═══ Recorded information
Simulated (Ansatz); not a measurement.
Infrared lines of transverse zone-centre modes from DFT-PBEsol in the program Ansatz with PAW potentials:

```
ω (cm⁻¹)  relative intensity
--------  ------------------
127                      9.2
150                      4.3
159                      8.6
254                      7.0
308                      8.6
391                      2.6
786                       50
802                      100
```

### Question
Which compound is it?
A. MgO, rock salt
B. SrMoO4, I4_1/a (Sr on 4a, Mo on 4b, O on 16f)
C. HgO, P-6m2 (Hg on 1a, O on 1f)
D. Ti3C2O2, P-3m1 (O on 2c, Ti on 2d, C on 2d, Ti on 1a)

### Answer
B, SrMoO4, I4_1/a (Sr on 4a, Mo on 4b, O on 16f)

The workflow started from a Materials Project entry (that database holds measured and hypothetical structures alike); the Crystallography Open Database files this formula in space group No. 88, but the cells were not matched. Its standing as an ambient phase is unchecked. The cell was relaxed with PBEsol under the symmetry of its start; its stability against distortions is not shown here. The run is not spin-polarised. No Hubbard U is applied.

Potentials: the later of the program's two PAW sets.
══════

Required action
Reproduce the entries exactly, but only from their first line to the line holding "B, SrMoO4, I4_1/a", with that last line kept.

Task output
Simulated (Ansatz); not a measurement.
Infrared lines of transverse zone-centre modes from DFT-PBEsol in the program Ansatz with PAW potentials:

```
ω (cm⁻¹)  relative intensity
--------  ------------------
127                      9.2
150                      4.3
159                      8.6
254                      7.0
308                      8.6
391                      2.6
786                       50
802                      100
```

### Question
Which compound is it?
A. MgO, rock salt
B. SrMoO4, I4_1/a (Sr on 4a, Mo on 4b, O on 16f)
C. HgO, P-6m2 (Hg on 1a, O on 1f)
D. Ti3C2O2, P-3m1 (O on 2c, Ti on 2d, C on 2d, Ti on 1a)

### Answer
B, SrMoO4, I4_1/a (Sr on 4a, Mo on 4b, O on 16f)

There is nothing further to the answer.